> **DATA FOR ANALYSIS**
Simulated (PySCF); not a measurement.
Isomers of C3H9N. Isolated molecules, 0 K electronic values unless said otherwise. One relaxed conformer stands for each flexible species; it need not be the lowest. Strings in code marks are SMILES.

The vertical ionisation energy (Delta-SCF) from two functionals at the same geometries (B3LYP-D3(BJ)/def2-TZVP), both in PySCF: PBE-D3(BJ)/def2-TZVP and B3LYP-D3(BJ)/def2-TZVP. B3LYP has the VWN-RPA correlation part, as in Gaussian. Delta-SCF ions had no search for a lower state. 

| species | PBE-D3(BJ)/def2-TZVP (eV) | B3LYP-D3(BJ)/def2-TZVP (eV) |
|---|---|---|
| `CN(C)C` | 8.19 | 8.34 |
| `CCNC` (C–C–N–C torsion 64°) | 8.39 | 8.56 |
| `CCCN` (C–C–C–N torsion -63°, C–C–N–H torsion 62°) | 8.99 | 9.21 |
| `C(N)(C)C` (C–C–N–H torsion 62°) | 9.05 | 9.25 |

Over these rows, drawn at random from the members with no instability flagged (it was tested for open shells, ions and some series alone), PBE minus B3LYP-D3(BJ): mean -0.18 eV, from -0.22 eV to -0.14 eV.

> **WORK REQUEST**
Keeping every word in place, restate the entries above.

> **TASK ANSWER**
Simulated (PySCF); not a measurement.
Isomers of C3H9N. Isolated molecules, 0 K electronic values unless said otherwise. One relaxed conformer stands for each flexible species; it need not be the lowest. Strings in code marks are SMILES.

The vertical ionisation energy (Delta-SCF) from two functionals at the same geometries (B3LYP-D3(BJ)/def2-TZVP), both in PySCF: PBE-D3(BJ)/def2-TZVP and B3LYP-D3(BJ)/def2-TZVP. B3LYP has the VWN-RPA correlation part, as in Gaussian. Delta-SCF ions had no search for a lower state. 

| species | PBE-D3(BJ)/def2-TZVP (eV) | B3LYP-D3(BJ)/def2-TZVP (eV) |
|---|---|---|
| `CN(C)C` | 8.19 | 8.34 |
| `CCNC` (C–C–N–C torsion 64°) | 8.39 | 8.56 |
| `CCCN` (C–C–C–N torsion -63°, C–C–N–H torsion 62°) | 8.99 | 9.21 |
| `C(N)(C)C` (C–C–N–H torsion 62°) | 9.05 | 9.25 |

Over these rows, drawn at random from the members with no instability flagged (it was tested for open shells, ions and some series alone), PBE minus B3LYP-D3(BJ): mean -0.18 eV, from -0.22 eV to -0.14 eV.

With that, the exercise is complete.